** Opening EXTRACTED ENTRIES block **

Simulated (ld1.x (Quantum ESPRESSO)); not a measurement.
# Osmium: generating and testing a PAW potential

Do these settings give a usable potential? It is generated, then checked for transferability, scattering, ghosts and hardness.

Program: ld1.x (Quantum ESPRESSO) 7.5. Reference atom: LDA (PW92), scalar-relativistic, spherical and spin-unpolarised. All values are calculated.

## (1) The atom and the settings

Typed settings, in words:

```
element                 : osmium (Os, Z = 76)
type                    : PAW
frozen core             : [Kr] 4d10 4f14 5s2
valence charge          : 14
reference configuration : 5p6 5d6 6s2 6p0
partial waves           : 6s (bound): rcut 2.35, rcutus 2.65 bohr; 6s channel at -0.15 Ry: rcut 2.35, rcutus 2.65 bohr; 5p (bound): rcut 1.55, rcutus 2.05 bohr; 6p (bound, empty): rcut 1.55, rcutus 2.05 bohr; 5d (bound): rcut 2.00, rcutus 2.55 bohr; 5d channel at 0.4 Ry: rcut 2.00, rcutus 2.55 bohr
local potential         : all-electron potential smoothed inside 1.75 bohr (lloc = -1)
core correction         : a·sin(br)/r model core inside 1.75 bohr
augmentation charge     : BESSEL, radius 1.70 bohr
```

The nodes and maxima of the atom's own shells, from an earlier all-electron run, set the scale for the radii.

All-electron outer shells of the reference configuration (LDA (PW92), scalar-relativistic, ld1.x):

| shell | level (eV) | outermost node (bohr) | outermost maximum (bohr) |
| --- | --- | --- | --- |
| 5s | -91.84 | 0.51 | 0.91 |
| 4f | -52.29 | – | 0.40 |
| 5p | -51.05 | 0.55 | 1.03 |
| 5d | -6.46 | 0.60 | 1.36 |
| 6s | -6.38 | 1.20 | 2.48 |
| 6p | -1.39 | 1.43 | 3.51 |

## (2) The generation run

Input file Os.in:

** Closing EXTRACTED ENTRIES block **

- [WORK TASK] Write out the material above exactly, please, from its first line up to and including the line where "## (2) The generation run" appears, and stop there.

- [SOLUTION]
Simulated (ld1.x (Quantum ESPRESSO)); not a measurement.
# Osmium: generating and testing a PAW potential

Do these settings give a usable potential? It is generated, then checked for transferability, scattering, ghosts and hardness.

Program: ld1.x (Quantum ESPRESSO) 7.5. Reference atom: LDA (PW92), scalar-relativistic, spherical and spin-unpolarised. All values are calculated.

## (1) The atom and the settings

Typed settings, in words:

```
element                 : osmium (Os, Z = 76)
type                    : PAW
frozen core             : [Kr] 4d10 4f14 5s2
valence charge          : 14
reference configuration : 5p6 5d6 6s2 6p0
partial waves           : 6s (bound): rcut 2.35, rcutus 2.65 bohr; 6s channel at -0.15 Ry: rcut 2.35, rcutus 2.65 bohr; 5p (bound): rcut 1.55, rcutus 2.05 bohr; 6p (bound, empty): rcut 1.55, rcutus 2.05 bohr; 5d (bound): rcut 2.00, rcutus 2.55 bohr; 5d channel at 0.4 Ry: rcut 2.00, rcutus 2.55 bohr
local potential         : all-electron potential smoothed inside 1.75 bohr (lloc = -1)
core correction         : a·sin(br)/r model core inside 1.75 bohr
augmentation charge     : BESSEL, radius 1.70 bohr
```

The nodes and maxima of the atom's own shells, from an earlier all-electron run, set the scale for the radii.

All-electron outer shells of the reference configuration (LDA (PW92), scalar-relativistic, ld1.x):

| shell | level (eV) | outermost node (bohr) | outermost maximum (bohr) |
| --- | --- | --- | --- |
| 5s | -91.84 | 0.51 | 0.91 |
| 4f | -52.29 | – | 0.40 |
| 5p | -51.05 | 0.55 | 1.03 |
| 5d | -6.46 | 0.60 | 1.36 |
| 6s | -6.38 | 1.20 | 2.48 |
| 6p | -1.39 | 1.43 | 3.51 |

## (2) The generation run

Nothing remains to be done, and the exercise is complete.